**Information shown**
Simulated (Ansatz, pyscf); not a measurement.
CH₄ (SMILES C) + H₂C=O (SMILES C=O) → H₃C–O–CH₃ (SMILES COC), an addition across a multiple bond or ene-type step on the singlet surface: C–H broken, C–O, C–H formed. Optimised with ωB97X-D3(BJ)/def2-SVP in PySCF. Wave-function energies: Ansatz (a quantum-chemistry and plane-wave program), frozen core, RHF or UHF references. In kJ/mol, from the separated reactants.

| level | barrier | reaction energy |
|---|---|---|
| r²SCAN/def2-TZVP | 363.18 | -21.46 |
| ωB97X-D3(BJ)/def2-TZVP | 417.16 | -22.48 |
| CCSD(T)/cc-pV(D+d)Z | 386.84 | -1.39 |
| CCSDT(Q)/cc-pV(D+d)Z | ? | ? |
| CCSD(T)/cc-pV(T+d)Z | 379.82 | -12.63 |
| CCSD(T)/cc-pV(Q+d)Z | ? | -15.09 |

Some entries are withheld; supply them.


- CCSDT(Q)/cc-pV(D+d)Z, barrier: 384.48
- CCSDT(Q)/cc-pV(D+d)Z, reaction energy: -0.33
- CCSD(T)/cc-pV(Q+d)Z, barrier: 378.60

**Brief**
Begin at the first line of the records above and quote every line verbatim through the one that contains "- CCSDT(Q)/cc-pV(D+d)Z, reaction".

**Problem solution**
Simulated (Ansatz, pyscf); not a measurement.
CH₄ (SMILES C) + H₂C=O (SMILES C=O) → H₃C–O–CH₃ (SMILES COC), an addition across a multiple bond or ene-type step on the singlet surface: C–H broken, C–O, C–H formed. Optimised with ωB97X-D3(BJ)/def2-SVP in PySCF. Wave-function energies: Ansatz (a quantum-chemistry and plane-wave program), frozen core, RHF or UHF references. In kJ/mol, from the separated reactants.

| level | barrier | reaction energy |
|---|---|---|
| r²SCAN/def2-TZVP | 363.18 | -21.46 |
| ωB97X-D3(BJ)/def2-TZVP | 417.16 | -22.48 |
| CCSD(T)/cc-pV(D+d)Z | 386.84 | -1.39 |
| CCSDT(Q)/cc-pV(D+d)Z | ? | ? |
| CCSD(T)/cc-pV(T+d)Z | 379.82 | -12.63 |
| CCSD(T)/cc-pV(Q+d)Z | ? | -15.09 |

Some entries are withheld; supply them.


- CCSDT(Q)/cc-pV(D+d)Z, barrier: 384.48
- CCSDT(Q)/cc-pV(D+d)Z, reaction energy: -0.33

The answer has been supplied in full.